__Source information__:
....................

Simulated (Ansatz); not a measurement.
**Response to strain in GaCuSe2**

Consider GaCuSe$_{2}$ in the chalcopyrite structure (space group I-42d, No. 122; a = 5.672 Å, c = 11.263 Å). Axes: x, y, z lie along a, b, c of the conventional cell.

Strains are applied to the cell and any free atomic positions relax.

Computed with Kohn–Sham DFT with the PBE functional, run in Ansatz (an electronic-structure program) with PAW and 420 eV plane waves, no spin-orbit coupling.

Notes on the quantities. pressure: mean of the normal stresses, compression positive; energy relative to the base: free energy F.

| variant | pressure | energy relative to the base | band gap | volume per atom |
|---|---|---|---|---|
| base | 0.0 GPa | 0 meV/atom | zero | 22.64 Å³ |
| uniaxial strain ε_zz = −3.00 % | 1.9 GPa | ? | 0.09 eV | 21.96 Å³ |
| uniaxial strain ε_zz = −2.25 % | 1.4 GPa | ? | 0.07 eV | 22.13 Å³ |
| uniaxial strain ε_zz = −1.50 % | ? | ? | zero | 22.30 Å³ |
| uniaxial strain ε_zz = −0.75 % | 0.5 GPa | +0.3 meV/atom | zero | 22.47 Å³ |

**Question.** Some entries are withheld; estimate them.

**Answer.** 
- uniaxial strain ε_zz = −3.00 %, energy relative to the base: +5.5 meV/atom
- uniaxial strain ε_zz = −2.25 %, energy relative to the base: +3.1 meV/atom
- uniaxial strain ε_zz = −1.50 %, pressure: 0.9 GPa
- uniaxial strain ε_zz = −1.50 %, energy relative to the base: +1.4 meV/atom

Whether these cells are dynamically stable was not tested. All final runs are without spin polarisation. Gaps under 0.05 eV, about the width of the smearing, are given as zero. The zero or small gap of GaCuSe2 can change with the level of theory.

....................

__Required action__:
What you return must be the lines above that run from the line with "eV | 21.96 Å³ |" to the line with "zero | 22.47 Å³ |", inclusive, each copied exactly.

__Problem solution__:
| uniaxial strain ε_zz = −3.00 % | 1.9 GPa | ? | 0.09 eV | 21.96 Å³ |
| uniaxial strain ε_zz = −2.25 % | 1.4 GPa | ? | 0.07 eV | 22.13 Å³ |
| uniaxial strain ε_zz = −1.50 % | ? | ? | zero | 22.30 Å³ |
| uniaxial strain ε_zz = −0.75 % | 0.5 GPa | +0.3 meV/atom | zero | 22.47 Å³ |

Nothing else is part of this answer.